--- SOURCE INFORMATION Enclosed Below ---
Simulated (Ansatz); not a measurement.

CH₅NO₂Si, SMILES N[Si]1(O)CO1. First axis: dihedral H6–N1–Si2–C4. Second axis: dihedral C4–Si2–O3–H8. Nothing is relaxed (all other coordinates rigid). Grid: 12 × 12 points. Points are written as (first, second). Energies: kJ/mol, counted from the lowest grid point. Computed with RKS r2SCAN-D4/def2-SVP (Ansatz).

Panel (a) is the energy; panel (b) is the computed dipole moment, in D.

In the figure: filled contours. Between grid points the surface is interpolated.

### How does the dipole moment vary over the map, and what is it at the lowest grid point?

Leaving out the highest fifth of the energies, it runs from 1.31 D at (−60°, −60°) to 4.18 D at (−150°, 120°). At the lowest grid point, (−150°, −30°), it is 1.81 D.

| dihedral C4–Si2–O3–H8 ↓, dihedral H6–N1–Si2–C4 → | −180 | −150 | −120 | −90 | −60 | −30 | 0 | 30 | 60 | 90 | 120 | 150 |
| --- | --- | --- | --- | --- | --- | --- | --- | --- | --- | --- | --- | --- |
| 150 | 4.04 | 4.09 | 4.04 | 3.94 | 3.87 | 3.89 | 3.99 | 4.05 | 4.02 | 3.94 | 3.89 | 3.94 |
--- End of Enclosed SOURCE INFORMATION ---

WORK INSTRUCTION: Print only the lines that run from the start of the listing to the line bearing "Panel (a) is"; please keep the first line and that last one, exactly as they appear.

YOUR SOLUTION:
Simulated (Ansatz); not a measurement.

CH₅NO₂Si, SMILES N[Si]1(O)CO1. First axis: dihedral H6–N1–Si2–C4. Second axis: dihedral C4–Si2–O3–H8. Nothing is relaxed (all other coordinates rigid). Grid: 12 × 12 points. Points are written as (first, second). Energies: kJ/mol, counted from the lowest grid point. Computed with RKS r2SCAN-D4/def2-SVP (Ansatz).

Panel (a) is the energy; panel (b) is the computed dipole moment, in D.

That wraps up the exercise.